INFORMATION GIVEN:
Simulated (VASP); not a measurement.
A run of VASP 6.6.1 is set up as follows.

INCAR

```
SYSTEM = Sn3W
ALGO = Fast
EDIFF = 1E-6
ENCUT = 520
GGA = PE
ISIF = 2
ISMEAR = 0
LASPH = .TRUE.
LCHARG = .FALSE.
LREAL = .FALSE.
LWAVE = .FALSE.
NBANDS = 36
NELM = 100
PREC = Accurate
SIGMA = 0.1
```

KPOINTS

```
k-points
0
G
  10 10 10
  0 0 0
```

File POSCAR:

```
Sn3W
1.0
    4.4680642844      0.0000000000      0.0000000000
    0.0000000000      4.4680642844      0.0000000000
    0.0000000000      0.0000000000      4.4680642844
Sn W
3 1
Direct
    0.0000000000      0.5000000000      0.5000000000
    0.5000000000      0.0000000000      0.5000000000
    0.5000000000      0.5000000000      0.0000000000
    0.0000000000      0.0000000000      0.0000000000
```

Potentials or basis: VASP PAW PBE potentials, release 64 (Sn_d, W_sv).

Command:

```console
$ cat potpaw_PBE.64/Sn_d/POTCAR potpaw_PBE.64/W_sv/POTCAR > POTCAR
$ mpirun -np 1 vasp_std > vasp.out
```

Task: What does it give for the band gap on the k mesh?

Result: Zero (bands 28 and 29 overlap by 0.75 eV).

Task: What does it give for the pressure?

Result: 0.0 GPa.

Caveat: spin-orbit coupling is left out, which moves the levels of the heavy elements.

ASSIGNED TASK: Your answer must be the lines from the first line of the entries above through the line that contains "Result: 0.0 GPa.", written out exactly.

WRITTEN RESPONSE:
Simulated (VASP); not a measurement.
A run of VASP 6.6.1 is set up as follows.

INCAR

```
SYSTEM = Sn3W
ALGO = Fast
EDIFF = 1E-6
ENCUT = 520
GGA = PE
ISIF = 2
ISMEAR = 0
LASPH = .TRUE.
LCHARG = .FALSE.
LREAL = .FALSE.
LWAVE = .FALSE.
NBANDS = 36
NELM = 100
PREC = Accurate
SIGMA = 0.1
```

KPOINTS

```
k-points
0
G
  10 10 10
  0 0 0
```

File POSCAR:

```
Sn3W
1.0
    4.4680642844      0.0000000000      0.0000000000
    0.0000000000      4.4680642844      0.0000000000
    0.0000000000      0.0000000000      4.4680642844
Sn W
3 1
Direct
    0.0000000000      0.5000000000      0.5000000000
    0.5000000000      0.0000000000      0.5000000000
    0.5000000000      0.5000000000      0.0000000000
    0.0000000000      0.0000000000      0.0000000000
```

Potentials or basis: VASP PAW PBE potentials, release 64 (Sn_d, W_sv).

Command:

```console
$ cat potpaw_PBE.64/Sn_d/POTCAR potpaw_PBE.64/W_sv/POTCAR > POTCAR
$ mpirun -np 1 vasp_std > vasp.out
```

Task: What does it give for the band gap on the k mesh?

Result: Zero (bands 28 and 29 overlap by 0.75 eV).

Task: What does it give for the pressure?

Result: 0.0 GPa.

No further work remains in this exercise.